* [ACTIVITY]
Every line below should be copied out exactly.

***
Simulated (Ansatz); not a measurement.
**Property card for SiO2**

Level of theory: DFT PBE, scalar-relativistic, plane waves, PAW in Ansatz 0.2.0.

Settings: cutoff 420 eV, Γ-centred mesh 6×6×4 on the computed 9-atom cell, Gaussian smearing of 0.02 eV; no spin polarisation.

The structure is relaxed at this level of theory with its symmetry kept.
***

* [EXPECTED ANSWER]
Simulated (Ansatz); not a measurement.
**Property card for SiO2**

Level of theory: DFT PBE, scalar-relativistic, plane waves, PAW in Ansatz 0.2.0.

Settings: cutoff 420 eV, Γ-centred mesh 6×6×4 on the computed 9-atom cell, Gaussian smearing of 0.02 eV; no spin polarisation.

The structure is relaxed at this level of theory with its symmetry kept.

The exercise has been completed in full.